* Work instruction *
Where the listing below reaches the line containing "Program: Ansatz 0.2.0", start writing out lines exactly, and stop once the line containing "- Spin: not polarised" has been written.

::::::::::

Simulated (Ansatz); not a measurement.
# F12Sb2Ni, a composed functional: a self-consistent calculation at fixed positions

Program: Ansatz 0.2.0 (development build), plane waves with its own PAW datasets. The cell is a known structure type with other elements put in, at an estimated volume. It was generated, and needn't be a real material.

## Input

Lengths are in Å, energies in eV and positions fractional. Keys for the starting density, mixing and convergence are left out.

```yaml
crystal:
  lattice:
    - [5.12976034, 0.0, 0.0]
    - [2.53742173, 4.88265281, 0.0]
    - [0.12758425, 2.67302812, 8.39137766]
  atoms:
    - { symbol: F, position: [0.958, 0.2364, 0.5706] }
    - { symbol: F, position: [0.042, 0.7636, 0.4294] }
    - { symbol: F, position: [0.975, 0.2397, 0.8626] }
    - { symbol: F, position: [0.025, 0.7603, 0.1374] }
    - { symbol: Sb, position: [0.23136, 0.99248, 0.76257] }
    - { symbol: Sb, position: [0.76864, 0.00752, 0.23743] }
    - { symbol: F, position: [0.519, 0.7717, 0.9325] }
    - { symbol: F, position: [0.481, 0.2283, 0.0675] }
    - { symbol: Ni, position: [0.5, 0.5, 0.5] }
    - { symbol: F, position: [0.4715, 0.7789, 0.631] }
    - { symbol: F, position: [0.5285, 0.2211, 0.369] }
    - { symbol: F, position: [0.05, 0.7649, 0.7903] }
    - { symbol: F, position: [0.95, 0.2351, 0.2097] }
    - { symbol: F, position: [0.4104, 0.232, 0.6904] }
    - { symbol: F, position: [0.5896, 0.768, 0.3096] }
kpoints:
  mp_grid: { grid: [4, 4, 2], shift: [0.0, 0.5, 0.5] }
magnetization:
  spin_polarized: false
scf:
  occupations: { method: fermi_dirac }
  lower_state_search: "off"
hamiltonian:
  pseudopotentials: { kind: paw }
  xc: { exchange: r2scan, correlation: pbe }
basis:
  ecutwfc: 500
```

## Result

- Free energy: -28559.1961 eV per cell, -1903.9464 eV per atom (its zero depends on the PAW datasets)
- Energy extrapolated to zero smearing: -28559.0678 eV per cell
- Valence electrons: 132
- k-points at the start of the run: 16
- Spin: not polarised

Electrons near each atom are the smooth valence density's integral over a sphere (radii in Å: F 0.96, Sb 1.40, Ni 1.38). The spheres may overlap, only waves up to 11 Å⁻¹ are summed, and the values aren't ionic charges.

::::::::::

* Answer area *
Program: Ansatz 0.2.0 (development build), plane waves with its own PAW datasets. The cell is a known structure type with other elements put in, at an estimated volume. It was generated, and needn't be a real material.

## Input

Lengths are in Å, energies in eV and positions fractional. Keys for the starting density, mixing and convergence are left out.

```yaml
crystal:
  lattice:
    - [5.12976034, 0.0, 0.0]
    - [2.53742173, 4.88265281, 0.0]
    - [0.12758425, 2.67302812, 8.39137766]
  atoms:
    - { symbol: F, position: [0.958, 0.2364, 0.5706] }
    - { symbol: F, position: [0.042, 0.7636, 0.4294] }
    - { symbol: F, position: [0.975, 0.2397, 0.8626] }
    - { symbol: F, position: [0.025, 0.7603, 0.1374] }
    - { symbol: Sb, position: [0.23136, 0.99248, 0.76257] }
    - { symbol: Sb, position: [0.76864, 0.00752, 0.23743] }
    - { symbol: F, position: [0.519, 0.7717, 0.9325] }
    - { symbol: F, position: [0.481, 0.2283, 0.0675] }
    - { symbol: Ni, position: [0.5, 0.5, 0.5] }
    - { symbol: F, position: [0.4715, 0.7789, 0.631] }
    - { symbol: F, position: [0.5285, 0.2211, 0.369] }
    - { symbol: F, position: [0.05, 0.7649, 0.7903] }
    - { symbol: F, position: [0.95, 0.2351, 0.2097] }
    - { symbol: F, position: [0.4104, 0.232, 0.6904] }
    - { symbol: F, position: [0.5896, 0.768, 0.3096] }
kpoints:
  mp_grid: { grid: [4, 4, 2], shift: [0.0, 0.5, 0.5] }
magnetization:
  spin_polarized: false
scf:
  occupations: { method: fermi_dirac }
  lower_state_search: "off"
hamiltonian:
  pseudopotentials: { kind: paw }
  xc: { exchange: r2scan, correlation: pbe }
basis:
  ecutwfc: 500
```

## Result

- Free energy: -28559.1961 eV per cell, -1903.9464 eV per atom (its zero depends on the PAW datasets)
- Energy extrapolated to zero smearing: -28559.0678 eV per cell
- Valence electrons: 132
- k-points at the start of the run: 16
- Spin: not polarised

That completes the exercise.